§ Records supplied
^^^^^^^^^^^^^^^^
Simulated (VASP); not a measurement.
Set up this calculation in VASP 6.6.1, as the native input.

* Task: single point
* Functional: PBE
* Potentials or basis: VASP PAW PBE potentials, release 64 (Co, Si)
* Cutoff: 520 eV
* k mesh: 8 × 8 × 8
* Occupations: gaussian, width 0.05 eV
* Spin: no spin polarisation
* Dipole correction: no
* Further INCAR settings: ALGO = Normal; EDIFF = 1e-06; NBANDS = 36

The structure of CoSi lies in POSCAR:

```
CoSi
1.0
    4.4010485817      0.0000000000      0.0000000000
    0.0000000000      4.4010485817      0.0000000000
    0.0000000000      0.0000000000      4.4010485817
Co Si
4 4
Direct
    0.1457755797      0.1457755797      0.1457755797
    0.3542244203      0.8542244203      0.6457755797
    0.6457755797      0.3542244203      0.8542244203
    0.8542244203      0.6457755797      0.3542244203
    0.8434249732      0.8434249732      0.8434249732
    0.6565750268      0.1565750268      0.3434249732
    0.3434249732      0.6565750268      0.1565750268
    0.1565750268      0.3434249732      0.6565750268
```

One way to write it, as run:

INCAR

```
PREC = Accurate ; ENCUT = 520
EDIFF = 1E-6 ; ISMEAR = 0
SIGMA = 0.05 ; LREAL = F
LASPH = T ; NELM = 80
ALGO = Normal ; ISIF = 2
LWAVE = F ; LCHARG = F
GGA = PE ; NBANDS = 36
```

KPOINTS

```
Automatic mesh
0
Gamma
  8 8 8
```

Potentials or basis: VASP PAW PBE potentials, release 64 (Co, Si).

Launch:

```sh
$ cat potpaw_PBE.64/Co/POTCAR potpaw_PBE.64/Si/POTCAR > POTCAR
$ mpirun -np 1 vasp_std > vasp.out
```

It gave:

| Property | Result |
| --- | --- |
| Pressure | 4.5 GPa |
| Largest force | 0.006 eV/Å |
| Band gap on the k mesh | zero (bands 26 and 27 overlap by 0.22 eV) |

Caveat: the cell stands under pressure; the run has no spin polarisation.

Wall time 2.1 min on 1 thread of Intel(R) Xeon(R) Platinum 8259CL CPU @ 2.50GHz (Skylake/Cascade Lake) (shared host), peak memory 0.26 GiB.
^^^^^^^^^^^^^^^^

§ Action item
Retype exactly, and only, the lines above from the one where "Task: single point" occurs up to and including the one where "Caveat: the cell" occurs.

§ Exercise result
* Task: single point
* Functional: PBE
* Potentials or basis: VASP PAW PBE potentials, release 64 (Co, Si)
* Cutoff: 520 eV
* k mesh: 8 × 8 × 8
* Occupations: gaussian, width 0.05 eV
* Spin: no spin polarisation
* Dipole correction: no
* Further INCAR settings: ALGO = Normal; EDIFF = 1e-06; NBANDS = 36

The structure of CoSi lies in POSCAR:

```
CoSi
1.0
    4.4010485817      0.0000000000      0.0000000000
    0.0000000000      4.4010485817      0.0000000000
    0.0000000000      0.0000000000      4.4010485817
Co Si
4 4
Direct
    0.1457755797      0.1457755797      0.1457755797
    0.3542244203      0.8542244203      0.6457755797
    0.6457755797      0.3542244203      0.8542244203
    0.8542244203      0.6457755797      0.3542244203
    0.8434249732      0.8434249732      0.8434249732
    0.6565750268      0.1565750268      0.3434249732
    0.3434249732      0.6565750268      0.1565750268
    0.1565750268      0.3434249732      0.6565750268
```

One way to write it, as run:

INCAR

```
PREC = Accurate ; ENCUT = 520
EDIFF = 1E-6 ; ISMEAR = 0
SIGMA = 0.05 ; LREAL = F
LASPH = T ; NELM = 80
ALGO = Normal ; ISIF = 2
LWAVE = F ; LCHARG = F
GGA = PE ; NBANDS = 36
```

KPOINTS

```
Automatic mesh
0
Gamma
  8 8 8
```

Potentials or basis: VASP PAW PBE potentials, release 64 (Co, Si).

Launch:

```sh
$ cat potpaw_PBE.64/Co/POTCAR potpaw_PBE.64/Si/POTCAR > POTCAR
$ mpirun -np 1 vasp_std > vasp.out
```

It gave:

| Property | Result |
| --- | --- |
| Pressure | 4.5 GPa |
| Largest force | 0.006 eV/Å |
| Band gap on the k mesh | zero (bands 26 and 27 overlap by 0.22 eV) |

Caveat: the cell stands under pressure; the run has no spin polarisation.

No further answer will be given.